++++++++++++++++++++

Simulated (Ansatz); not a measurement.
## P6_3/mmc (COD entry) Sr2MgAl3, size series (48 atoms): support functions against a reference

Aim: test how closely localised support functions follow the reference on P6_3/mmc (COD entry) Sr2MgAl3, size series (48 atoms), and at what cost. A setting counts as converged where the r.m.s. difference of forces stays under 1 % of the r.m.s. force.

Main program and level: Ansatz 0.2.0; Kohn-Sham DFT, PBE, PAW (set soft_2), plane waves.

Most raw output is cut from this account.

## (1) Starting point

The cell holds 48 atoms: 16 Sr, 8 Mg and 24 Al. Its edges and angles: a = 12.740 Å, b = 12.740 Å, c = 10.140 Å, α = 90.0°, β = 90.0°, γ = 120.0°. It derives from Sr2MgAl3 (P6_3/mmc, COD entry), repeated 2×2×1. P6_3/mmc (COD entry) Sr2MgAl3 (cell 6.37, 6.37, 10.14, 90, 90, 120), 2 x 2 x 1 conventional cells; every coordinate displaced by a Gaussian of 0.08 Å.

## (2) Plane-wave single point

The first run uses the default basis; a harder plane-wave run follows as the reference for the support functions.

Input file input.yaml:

++++++++++++++++++++

WORK INSTRUCTION
Each line above must be reproduced exactly as it stands.

TASK RESPONSE
Simulated (Ansatz); not a measurement.
## P6_3/mmc (COD entry) Sr2MgAl3, size series (48 atoms): support functions against a reference

Aim: test how closely localised support functions follow the reference on P6_3/mmc (COD entry) Sr2MgAl3, size series (48 atoms), and at what cost. A setting counts as converged where the r.m.s. difference of forces stays under 1 % of the r.m.s. force.

Main program and level: Ansatz 0.2.0; Kohn-Sham DFT, PBE, PAW (set soft_2), plane waves.

Most raw output is cut from this account.

## (1) Starting point

The cell holds 48 atoms: 16 Sr, 8 Mg and 24 Al. Its edges and angles: a = 12.740 Å, b = 12.740 Å, c = 10.140 Å, α = 90.0°, β = 90.0°, γ = 120.0°. It derives from Sr2MgAl3 (P6_3/mmc, COD entry), repeated 2×2×1. P6_3/mmc (COD entry) Sr2MgAl3 (cell 6.37, 6.37, 10.14, 90, 90, 120), 2 x 2 x 1 conventional cells; every coordinate displaced by a Gaussian of 0.08 Å.

## (2) Plane-wave single point

The first run uses the default basis; a harder plane-wave run follows as the reference for the support functions.

Input file input.yaml:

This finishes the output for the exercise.